§ **REQUIRED ACTION**
Repeat each record below exactly as it is written.

§ **LISTED RECORDS**
════════

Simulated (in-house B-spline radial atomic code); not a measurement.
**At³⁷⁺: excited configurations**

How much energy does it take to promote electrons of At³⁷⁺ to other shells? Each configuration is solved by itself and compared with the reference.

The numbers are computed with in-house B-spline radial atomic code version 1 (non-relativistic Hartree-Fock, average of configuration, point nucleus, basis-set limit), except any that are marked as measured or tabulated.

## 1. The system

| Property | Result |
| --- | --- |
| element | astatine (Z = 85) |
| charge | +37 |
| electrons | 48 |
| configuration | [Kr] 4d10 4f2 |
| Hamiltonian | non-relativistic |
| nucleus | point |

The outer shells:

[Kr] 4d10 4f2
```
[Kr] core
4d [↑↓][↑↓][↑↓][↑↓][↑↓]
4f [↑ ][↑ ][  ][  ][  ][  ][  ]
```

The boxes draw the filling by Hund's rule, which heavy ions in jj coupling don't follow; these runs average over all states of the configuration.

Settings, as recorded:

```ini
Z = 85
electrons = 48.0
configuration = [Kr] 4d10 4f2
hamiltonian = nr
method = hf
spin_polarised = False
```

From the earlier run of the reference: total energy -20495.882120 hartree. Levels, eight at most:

════════

§ **PROBLEM SOLUTION**
Simulated (in-house B-spline radial atomic code); not a measurement.
**At³⁷⁺: excited configurations**

How much energy does it take to promote electrons of At³⁷⁺ to other shells? Each configuration is solved by itself and compared with the reference.

The numbers are computed with in-house B-spline radial atomic code version 1 (non-relativistic Hartree-Fock, average of configuration, point nucleus, basis-set limit), except any that are marked as measured or tabulated.

## 1. The system

| Property | Result |
| --- | --- |
| element | astatine (Z = 85) |
| charge | +37 |
| electrons | 48 |
| configuration | [Kr] 4d10 4f2 |
| Hamiltonian | non-relativistic |
| nucleus | point |

The outer shells:

[Kr] 4d10 4f2
```
[Kr] core
4d [↑↓][↑↓][↑↓][↑↓][↑↓]
4f [↑ ][↑ ][  ][  ][  ][  ][  ]
```

The boxes draw the filling by Hund's rule, which heavy ions in jj coupling don't follow; these runs average over all states of the configuration.

Settings, as recorded:

```ini
Z = 85
electrons = 48.0
configuration = [Kr] 4d10 4f2
hamiltonian = nr
method = hf
spin_polarised = False
```

From the earlier run of the reference: total energy -20495.882120 hartree. Levels, eight at most:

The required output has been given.